■ Work instruction ■
Every record below must be set down again exactly as given.

____ Data provided

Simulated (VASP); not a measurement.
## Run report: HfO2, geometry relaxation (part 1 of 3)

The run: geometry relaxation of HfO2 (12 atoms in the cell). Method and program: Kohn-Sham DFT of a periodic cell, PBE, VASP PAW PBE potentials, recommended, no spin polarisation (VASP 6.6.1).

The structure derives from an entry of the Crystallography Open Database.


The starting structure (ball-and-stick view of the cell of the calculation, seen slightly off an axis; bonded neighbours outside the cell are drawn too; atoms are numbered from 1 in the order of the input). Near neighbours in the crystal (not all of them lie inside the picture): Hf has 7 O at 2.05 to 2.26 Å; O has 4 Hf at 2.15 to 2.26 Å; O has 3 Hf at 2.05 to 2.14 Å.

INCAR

________

■ Task response ■
Simulated (VASP); not a measurement.
## Run report: HfO2, geometry relaxation (part 1 of 3)

The run: geometry relaxation of HfO2 (12 atoms in the cell). Method and program: Kohn-Sham DFT of a periodic cell, PBE, VASP PAW PBE potentials, recommended, no spin polarisation (VASP 6.6.1).

The structure derives from an entry of the Crystallography Open Database.


The starting structure (ball-and-stick view of the cell of the calculation, seen slightly off an axis; bonded neighbours outside the cell are drawn too; atoms are numbered from 1 in the order of the input). Near neighbours in the crystal (not all of them lie inside the picture): Hf has 7 O at 2.05 to 2.26 Å; O has 4 Hf at 2.15 to 2.26 Å; O has 3 Hf at 2.05 to 2.14 Å.

INCAR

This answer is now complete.